Assigned task ▸
Retype the full set of records. Keep every character identical.

■ ■ ■

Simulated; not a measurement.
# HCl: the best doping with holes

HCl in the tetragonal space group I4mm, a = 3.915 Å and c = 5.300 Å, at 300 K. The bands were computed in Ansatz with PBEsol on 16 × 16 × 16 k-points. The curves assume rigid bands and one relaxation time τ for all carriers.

■ ■ ■

Task result ▸
Simulated; not a measurement.
# HCl: the best doping with holes

HCl in the tetragonal space group I4mm, a = 3.915 Å and c = 5.300 Å, at 300 K. The bands were computed in Ansatz with PBEsol on 16 × 16 × 16 k-points. The curves assume rigid bands and one relaxation time τ for all carriers.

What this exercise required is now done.